DATASET RECORDS:
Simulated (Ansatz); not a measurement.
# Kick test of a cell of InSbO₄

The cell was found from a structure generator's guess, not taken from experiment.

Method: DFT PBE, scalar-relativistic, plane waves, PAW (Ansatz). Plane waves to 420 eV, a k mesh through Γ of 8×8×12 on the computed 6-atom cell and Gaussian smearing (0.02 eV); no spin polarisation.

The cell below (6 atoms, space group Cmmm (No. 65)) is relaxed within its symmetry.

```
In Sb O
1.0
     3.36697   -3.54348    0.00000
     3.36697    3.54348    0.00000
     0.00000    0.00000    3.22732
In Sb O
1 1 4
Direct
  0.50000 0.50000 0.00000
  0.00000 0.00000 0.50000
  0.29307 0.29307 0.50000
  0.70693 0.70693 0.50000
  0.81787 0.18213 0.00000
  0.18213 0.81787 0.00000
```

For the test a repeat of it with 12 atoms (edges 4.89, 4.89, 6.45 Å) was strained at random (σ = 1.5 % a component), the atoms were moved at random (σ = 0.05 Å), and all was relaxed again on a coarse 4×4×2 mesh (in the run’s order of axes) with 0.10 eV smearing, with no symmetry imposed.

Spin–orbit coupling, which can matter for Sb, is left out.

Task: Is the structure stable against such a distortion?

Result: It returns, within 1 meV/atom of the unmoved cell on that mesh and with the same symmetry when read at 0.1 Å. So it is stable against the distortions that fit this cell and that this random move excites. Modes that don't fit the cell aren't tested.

WORK REQUEST:
Every line above has to be restated word for word.

TASK ANSWER:
Simulated (Ansatz); not a measurement.
# Kick test of a cell of InSbO₄

The cell was found from a structure generator's guess, not taken from experiment.

Method: DFT PBE, scalar-relativistic, plane waves, PAW (Ansatz). Plane waves to 420 eV, a k mesh through Γ of 8×8×12 on the computed 6-atom cell and Gaussian smearing (0.02 eV); no spin polarisation.

The cell below (6 atoms, space group Cmmm (No. 65)) is relaxed within its symmetry.

```
In Sb O
1.0
     3.36697   -3.54348    0.00000
     3.36697    3.54348    0.00000
     0.00000    0.00000    3.22732
In Sb O
1 1 4
Direct
  0.50000 0.50000 0.00000
  0.00000 0.00000 0.50000
  0.29307 0.29307 0.50000
  0.70693 0.70693 0.50000
  0.81787 0.18213 0.00000
  0.18213 0.81787 0.00000
```

For the test a repeat of it with 12 atoms (edges 4.89, 4.89, 6.45 Å) was strained at random (σ = 1.5 % a component), the atoms were moved at random (σ = 0.05 Å), and all was relaxed again on a coarse 4×4×2 mesh (in the run’s order of axes) with 0.10 eV smearing, with no symmetry imposed.

Spin–orbit coupling, which can matter for Sb, is left out.

Task: Is the structure stable against such a distortion?

Result: It returns, within 1 meV/atom of the unmoved cell on that mesh and with the same symmetry when read at 0.1 Å. So it is stable against the distortions that fit this cell and that this random move excites. Modes that don't fit the cell aren't tested.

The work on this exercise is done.